[[ EXCERPTED RECORDS, beginning ]]
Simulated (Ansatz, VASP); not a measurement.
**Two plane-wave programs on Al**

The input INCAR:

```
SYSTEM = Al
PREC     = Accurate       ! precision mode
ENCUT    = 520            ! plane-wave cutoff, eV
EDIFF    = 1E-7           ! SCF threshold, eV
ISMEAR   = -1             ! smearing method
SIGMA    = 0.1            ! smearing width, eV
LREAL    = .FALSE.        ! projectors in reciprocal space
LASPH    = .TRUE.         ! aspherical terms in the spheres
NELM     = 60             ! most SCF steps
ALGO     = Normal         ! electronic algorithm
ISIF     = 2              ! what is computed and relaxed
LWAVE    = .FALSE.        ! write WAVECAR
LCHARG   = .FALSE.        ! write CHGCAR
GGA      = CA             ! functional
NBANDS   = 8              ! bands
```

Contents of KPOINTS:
[[ EXCERPTED RECORDS, end ]]

Line by line, print the records above exactly as they stand.

• ANSWER SECTION
Simulated (Ansatz, VASP); not a measurement.
**Two plane-wave programs on Al**

The input INCAR:

```
SYSTEM = Al
PREC     = Accurate       ! precision mode
ENCUT    = 520            ! plane-wave cutoff, eV
EDIFF    = 1E-7           ! SCF threshold, eV
ISMEAR   = -1             ! smearing method
SIGMA    = 0.1            ! smearing width, eV
LREAL    = .FALSE.        ! projectors in reciprocal space
LASPH    = .TRUE.         ! aspherical terms in the spheres
NELM     = 60             ! most SCF steps
ALGO     = Normal         ! electronic algorithm
ISIF     = 2              ! what is computed and relaxed
LWAVE    = .FALSE.        ! write WAVECAR
LCHARG   = .FALSE.        ! write CHGCAR
GGA      = CA             ! functional
NBANDS   = 8              ! bands
```

Contents of KPOINTS:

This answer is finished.